▶ _Assignment_:
Restate word for word the lines of the material below, from the line with "Cell and atoms" to the line with "Q: What does the relaxation give?", both lines included, and no others.

▶ _Provided information_:
▼
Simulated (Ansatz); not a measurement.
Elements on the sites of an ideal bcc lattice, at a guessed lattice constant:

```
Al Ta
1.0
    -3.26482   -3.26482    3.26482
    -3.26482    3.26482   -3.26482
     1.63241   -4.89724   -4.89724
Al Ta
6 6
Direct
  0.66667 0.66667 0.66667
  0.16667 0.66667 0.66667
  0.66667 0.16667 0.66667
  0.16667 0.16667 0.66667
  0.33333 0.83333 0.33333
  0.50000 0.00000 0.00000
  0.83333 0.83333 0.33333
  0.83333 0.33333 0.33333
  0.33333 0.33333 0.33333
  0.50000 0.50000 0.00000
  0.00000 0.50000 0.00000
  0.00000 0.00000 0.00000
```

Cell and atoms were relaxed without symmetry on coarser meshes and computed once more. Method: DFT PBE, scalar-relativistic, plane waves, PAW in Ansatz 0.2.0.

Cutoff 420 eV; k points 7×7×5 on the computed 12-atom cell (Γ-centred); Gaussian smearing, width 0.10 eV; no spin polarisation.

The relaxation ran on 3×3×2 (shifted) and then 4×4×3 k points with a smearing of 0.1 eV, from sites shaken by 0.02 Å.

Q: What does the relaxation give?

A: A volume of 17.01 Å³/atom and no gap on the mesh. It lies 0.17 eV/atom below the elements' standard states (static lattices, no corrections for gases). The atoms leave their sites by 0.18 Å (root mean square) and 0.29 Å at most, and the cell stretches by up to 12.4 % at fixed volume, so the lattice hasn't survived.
▲

▶ _Task answer_:
Cell and atoms were relaxed without symmetry on coarser meshes and computed once more. Method: DFT PBE, scalar-relativistic, plane waves, PAW in Ansatz 0.2.0.

Cutoff 420 eV; k points 7×7×5 on the computed 12-atom cell (Γ-centred); Gaussian smearing, width 0.10 eV; no spin polarisation.

The relaxation ran on 3×3×2 (shifted) and then 4×4×3 k points with a smearing of 0.1 eV, from sites shaken by 0.02 Å.

Q: What does the relaxation give?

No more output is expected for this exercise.